* **Action item**: Go through the data line by line from the top, retyping each exactly, and end with the line that contains "Task: Using a".

Entries supplied Start Marker

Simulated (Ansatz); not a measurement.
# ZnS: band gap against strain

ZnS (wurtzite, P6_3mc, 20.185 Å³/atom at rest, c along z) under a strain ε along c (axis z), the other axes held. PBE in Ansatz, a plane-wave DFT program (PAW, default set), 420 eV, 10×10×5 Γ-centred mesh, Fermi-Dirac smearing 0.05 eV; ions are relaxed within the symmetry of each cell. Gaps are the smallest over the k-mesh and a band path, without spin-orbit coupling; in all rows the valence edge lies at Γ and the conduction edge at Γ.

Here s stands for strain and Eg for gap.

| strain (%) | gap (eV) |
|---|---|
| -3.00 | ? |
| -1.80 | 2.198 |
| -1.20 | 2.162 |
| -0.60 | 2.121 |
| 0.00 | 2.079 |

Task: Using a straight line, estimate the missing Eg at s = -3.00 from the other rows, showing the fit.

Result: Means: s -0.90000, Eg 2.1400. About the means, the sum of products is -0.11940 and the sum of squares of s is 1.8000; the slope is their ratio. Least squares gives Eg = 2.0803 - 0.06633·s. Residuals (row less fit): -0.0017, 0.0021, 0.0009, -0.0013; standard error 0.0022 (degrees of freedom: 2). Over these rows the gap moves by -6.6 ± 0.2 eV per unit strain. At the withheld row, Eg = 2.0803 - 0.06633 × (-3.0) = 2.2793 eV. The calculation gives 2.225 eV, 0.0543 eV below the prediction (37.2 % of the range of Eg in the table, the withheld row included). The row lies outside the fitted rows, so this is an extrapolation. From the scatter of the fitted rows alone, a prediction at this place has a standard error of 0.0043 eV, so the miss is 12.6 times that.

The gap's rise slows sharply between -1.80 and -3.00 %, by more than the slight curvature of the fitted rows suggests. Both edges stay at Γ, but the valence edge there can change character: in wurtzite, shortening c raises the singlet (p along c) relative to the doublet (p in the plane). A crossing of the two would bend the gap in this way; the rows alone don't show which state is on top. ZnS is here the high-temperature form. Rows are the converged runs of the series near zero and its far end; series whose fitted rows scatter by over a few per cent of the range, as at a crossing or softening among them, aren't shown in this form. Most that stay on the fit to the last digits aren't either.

Entries supplied End Marker

* **Answer space**:
Simulated (Ansatz); not a measurement.
# ZnS: band gap against strain

ZnS (wurtzite, P6_3mc, 20.185 Å³/atom at rest, c along z) under a strain ε along c (axis z), the other axes held. PBE in Ansatz, a plane-wave DFT program (PAW, default set), 420 eV, 10×10×5 Γ-centred mesh, Fermi-Dirac smearing 0.05 eV; ions are relaxed within the symmetry of each cell. Gaps are the smallest over the k-mesh and a band path, without spin-orbit coupling; in all rows the valence edge lies at Γ and the conduction edge at Γ.

Here s stands for strain and Eg for gap.

| strain (%) | gap (eV) |
|---|---|
| -3.00 | ? |
| -1.80 | 2.198 |
| -1.20 | 2.162 |
| -0.60 | 2.121 |
| 0.00 | 2.079 |

Task: Using a straight line, estimate the missing Eg at s = -3.00 from the other rows, showing the fit.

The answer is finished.